Please output exactly the part of the records below that opens with the line containing "Take SiS2 (space" and closes with the line containing "Problem. Predict the", both lines included, and nothing else.

[Opening Provided data section]
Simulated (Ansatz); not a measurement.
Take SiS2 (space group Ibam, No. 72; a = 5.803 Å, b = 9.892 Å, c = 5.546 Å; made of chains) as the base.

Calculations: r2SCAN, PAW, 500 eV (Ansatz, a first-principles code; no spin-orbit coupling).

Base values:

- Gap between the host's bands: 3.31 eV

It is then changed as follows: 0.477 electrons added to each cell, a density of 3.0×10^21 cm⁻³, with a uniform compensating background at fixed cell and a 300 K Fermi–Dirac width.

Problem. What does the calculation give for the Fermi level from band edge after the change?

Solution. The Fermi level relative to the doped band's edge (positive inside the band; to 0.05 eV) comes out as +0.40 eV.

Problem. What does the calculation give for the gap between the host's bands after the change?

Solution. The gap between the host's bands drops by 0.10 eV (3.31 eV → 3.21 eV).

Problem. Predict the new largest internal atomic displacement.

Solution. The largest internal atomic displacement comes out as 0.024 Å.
[Closing Provided data section]

◆ Written answer ◆
Take SiS2 (space group Ibam, No. 72; a = 5.803 Å, b = 9.892 Å, c = 5.546 Å; made of chains) as the base.

Calculations: r2SCAN, PAW, 500 eV (Ansatz, a first-principles code; no spin-orbit coupling).

Base values:

- Gap between the host's bands: 3.31 eV

It is then changed as follows: 0.477 electrons added to each cell, a density of 3.0×10^21 cm⁻³, with a uniform compensating background at fixed cell and a 300 K Fermi–Dirac width.

Problem. What does the calculation give for the Fermi level from band edge after the change?

Solution. The Fermi level relative to the doped band's edge (positive inside the band; to 0.05 eV) comes out as +0.40 eV.

Problem. What does the calculation give for the gap between the host's bands after the change?

Solution. The gap between the host's bands drops by 0.10 eV (3.31 eV → 3.21 eV).

Problem. Predict the new largest internal atomic displacement.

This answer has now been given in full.